** Data records follows **
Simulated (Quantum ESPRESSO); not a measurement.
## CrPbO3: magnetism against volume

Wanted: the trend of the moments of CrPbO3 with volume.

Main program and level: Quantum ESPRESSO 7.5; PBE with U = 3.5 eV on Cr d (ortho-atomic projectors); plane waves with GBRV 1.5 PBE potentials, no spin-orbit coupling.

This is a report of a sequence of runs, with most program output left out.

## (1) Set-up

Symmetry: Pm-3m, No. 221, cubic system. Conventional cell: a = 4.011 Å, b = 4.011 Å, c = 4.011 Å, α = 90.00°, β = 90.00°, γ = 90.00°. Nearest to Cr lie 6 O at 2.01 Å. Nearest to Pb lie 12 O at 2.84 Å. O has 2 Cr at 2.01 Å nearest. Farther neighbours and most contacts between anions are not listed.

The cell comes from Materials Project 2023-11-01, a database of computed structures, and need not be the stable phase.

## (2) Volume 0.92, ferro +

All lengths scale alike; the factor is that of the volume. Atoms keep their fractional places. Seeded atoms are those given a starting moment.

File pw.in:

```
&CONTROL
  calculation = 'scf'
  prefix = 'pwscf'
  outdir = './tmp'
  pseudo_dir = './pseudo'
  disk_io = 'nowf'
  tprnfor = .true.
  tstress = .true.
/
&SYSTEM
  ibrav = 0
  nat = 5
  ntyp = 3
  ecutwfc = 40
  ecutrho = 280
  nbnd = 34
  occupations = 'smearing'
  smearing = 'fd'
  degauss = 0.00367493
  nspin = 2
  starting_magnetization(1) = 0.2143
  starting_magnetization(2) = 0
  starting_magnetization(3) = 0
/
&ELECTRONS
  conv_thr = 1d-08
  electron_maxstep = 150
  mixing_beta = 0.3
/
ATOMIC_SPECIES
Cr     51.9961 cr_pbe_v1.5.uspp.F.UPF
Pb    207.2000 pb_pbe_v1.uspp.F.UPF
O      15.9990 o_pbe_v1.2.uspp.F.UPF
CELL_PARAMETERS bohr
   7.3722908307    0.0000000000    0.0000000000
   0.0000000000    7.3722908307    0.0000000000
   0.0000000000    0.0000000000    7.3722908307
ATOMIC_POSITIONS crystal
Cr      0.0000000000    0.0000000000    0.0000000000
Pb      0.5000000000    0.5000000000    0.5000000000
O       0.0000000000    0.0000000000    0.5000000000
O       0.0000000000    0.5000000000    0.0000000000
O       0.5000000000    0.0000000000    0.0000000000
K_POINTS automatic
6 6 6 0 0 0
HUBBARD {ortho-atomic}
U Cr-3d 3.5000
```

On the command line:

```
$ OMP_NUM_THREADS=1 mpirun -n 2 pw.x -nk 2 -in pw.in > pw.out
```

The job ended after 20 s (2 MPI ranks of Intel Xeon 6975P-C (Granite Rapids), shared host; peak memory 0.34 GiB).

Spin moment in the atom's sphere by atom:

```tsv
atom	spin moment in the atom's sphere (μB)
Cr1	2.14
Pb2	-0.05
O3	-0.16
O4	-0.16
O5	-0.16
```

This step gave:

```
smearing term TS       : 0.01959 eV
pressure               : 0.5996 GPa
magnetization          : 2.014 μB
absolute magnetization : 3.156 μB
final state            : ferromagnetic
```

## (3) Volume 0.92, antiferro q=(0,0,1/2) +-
** End of Data records **

Exercise
Taking the entries above, print exactly the lines starting at the line with "## (1) Set-up" and ending at the line with "All lengths scale", both included.

Exercise output
## (1) Set-up

Symmetry: Pm-3m, No. 221, cubic system. Conventional cell: a = 4.011 Å, b = 4.011 Å, c = 4.011 Å, α = 90.00°, β = 90.00°, γ = 90.00°. Nearest to Cr lie 6 O at 2.01 Å. Nearest to Pb lie 12 O at 2.84 Å. O has 2 Cr at 2.01 Å nearest. Farther neighbours and most contacts between anions are not listed.

The cell comes from Materials Project 2023-11-01, a database of computed structures, and need not be the stable phase.

## (2) Volume 0.92, ferro +

All lengths scale alike; the factor is that of the volume. Atoms keep their fractional places. Seeded atoms are those given a starting moment.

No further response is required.